_EXERCISE_
Output each entry in full so that the result matches the data exactly.

_SUPPLIED MATERIAL_
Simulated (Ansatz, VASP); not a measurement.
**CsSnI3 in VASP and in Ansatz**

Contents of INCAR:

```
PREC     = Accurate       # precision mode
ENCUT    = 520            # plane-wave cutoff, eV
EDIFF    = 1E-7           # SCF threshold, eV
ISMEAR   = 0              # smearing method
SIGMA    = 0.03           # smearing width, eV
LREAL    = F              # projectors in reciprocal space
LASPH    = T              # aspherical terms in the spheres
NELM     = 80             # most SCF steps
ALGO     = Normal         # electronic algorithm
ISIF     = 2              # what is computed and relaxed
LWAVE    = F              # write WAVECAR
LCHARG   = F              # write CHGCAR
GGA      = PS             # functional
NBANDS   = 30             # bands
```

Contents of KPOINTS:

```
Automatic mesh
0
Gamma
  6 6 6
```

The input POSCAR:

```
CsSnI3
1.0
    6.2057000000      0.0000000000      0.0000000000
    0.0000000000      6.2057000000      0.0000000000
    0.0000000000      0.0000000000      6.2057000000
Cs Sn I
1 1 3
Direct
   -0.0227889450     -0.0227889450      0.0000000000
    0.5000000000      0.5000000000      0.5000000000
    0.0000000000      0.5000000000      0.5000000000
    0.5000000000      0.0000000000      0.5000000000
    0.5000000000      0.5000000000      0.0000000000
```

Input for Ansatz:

_YOUR RESPONSE_
Simulated (Ansatz, VASP); not a measurement.
**CsSnI3 in VASP and in Ansatz**

Contents of INCAR:

```
PREC     = Accurate       # precision mode
ENCUT    = 520            # plane-wave cutoff, eV
EDIFF    = 1E-7           # SCF threshold, eV
ISMEAR   = 0              # smearing method
SIGMA    = 0.03           # smearing width, eV
LREAL    = F              # projectors in reciprocal space
LASPH    = T              # aspherical terms in the spheres
NELM     = 80             # most SCF steps
ALGO     = Normal         # electronic algorithm
ISIF     = 2              # what is computed and relaxed
LWAVE    = F              # write WAVECAR
LCHARG   = F              # write CHGCAR
GGA      = PS             # functional
NBANDS   = 30             # bands
```

Contents of KPOINTS:

```
Automatic mesh
0
Gamma
  6 6 6
```

The input POSCAR:

```
CsSnI3
1.0
    6.2057000000      0.0000000000      0.0000000000
    0.0000000000      6.2057000000      0.0000000000
    0.0000000000      0.0000000000      6.2057000000
Cs Sn I
1 1 3
Direct
   -0.0227889450     -0.0227889450      0.0000000000
    0.5000000000      0.5000000000      0.5000000000
    0.0000000000      0.5000000000      0.5000000000
    0.5000000000      0.0000000000      0.5000000000
    0.5000000000      0.5000000000      0.0000000000
```

Input for Ansatz:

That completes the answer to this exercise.